--- START ---

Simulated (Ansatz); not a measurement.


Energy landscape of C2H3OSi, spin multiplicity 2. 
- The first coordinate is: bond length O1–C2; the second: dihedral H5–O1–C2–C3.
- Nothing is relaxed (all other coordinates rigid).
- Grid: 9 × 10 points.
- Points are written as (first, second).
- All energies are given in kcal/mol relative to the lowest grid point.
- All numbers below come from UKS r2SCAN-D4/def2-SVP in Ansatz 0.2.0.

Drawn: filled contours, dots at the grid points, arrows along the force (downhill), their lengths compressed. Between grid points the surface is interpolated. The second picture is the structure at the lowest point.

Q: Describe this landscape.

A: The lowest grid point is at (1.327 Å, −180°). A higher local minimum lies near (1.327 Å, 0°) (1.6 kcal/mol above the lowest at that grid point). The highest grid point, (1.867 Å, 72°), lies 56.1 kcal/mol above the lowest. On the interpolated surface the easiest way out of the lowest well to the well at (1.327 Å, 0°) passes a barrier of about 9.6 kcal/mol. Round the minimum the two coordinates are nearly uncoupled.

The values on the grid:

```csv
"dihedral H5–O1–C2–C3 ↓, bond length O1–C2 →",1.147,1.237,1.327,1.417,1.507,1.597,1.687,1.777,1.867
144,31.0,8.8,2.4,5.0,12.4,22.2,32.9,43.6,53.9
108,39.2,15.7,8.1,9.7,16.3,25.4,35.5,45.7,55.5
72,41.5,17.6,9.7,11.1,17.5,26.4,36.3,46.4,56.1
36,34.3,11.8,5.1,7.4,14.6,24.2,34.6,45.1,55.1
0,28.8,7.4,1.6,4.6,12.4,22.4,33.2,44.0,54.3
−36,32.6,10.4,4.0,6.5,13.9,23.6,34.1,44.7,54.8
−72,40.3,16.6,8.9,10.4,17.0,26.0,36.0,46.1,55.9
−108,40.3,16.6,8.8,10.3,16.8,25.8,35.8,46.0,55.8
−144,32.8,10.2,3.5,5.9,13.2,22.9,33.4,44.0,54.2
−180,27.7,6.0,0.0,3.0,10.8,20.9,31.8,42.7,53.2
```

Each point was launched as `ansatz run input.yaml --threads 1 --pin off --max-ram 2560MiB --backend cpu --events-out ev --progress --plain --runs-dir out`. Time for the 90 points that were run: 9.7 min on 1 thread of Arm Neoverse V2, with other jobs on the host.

--- END ---

EXERCISE: Reproduce exactly every line that sits between the start of the entries and the line bearing "The values on", counting both of those lines.

EXERCISE SOLUTION:
Simulated (Ansatz); not a measurement.


Energy landscape of C2H3OSi, spin multiplicity 2. 
- The first coordinate is: bond length O1–C2; the second: dihedral H5–O1–C2–C3.
- Nothing is relaxed (all other coordinates rigid).
- Grid: 9 × 10 points.
- Points are written as (first, second).
- All energies are given in kcal/mol relative to the lowest grid point.
- All numbers below come from UKS r2SCAN-D4/def2-SVP in Ansatz 0.2.0.

Drawn: filled contours, dots at the grid points, arrows along the force (downhill), their lengths compressed. Between grid points the surface is interpolated. The second picture is the structure at the lowest point.

Q: Describe this landscape.

A: The lowest grid point is at (1.327 Å, −180°). A higher local minimum lies near (1.327 Å, 0°) (1.6 kcal/mol above the lowest at that grid point). The highest grid point, (1.867 Å, 72°), lies 56.1 kcal/mol above the lowest. On the interpolated surface the easiest way out of the lowest well to the well at (1.327 Å, 0°) passes a barrier of about 9.6 kcal/mol. Round the minimum the two coordinates are nearly uncoupled.

The values on the grid:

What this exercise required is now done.